____________________

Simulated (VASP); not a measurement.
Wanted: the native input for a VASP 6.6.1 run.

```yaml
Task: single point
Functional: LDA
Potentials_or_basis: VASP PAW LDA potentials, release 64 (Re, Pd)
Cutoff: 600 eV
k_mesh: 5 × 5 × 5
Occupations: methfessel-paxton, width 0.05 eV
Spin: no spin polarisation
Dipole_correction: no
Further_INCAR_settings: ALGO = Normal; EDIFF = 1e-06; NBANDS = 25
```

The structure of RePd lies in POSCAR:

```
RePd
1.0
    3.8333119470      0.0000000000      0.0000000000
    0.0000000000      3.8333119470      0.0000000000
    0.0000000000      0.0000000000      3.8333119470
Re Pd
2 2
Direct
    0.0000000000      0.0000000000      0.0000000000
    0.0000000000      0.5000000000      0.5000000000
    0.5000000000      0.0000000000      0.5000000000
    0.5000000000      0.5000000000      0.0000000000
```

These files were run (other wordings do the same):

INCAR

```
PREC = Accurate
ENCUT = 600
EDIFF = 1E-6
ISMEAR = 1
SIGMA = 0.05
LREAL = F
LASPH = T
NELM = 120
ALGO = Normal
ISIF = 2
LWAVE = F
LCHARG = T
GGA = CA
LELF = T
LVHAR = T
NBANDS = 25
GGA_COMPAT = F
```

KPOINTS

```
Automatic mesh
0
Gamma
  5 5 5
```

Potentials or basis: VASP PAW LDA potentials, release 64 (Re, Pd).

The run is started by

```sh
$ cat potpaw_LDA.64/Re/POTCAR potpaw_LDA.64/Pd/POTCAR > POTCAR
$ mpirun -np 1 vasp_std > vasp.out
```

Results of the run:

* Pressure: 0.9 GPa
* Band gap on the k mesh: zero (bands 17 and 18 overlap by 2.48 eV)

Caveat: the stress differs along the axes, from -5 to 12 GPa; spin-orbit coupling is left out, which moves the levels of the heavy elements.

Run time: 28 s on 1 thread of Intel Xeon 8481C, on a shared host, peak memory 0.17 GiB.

____________________

ASSIGNED TASK: Within the listing above, give again exactly every line from the line with "Pressure: 0.9 GPa" through the line with "Caveat: the stress", both included, and no other line.

WRITTEN SOLUTION:
* Pressure: 0.9 GPa
* Band gap on the k mesh: zero (bands 17 and 18 overlap by 2.48 eV)

Caveat: the stress differs along the axes, from -5 to 12 GPa; spin-orbit coupling is left out, which moves the levels of the heavy elements.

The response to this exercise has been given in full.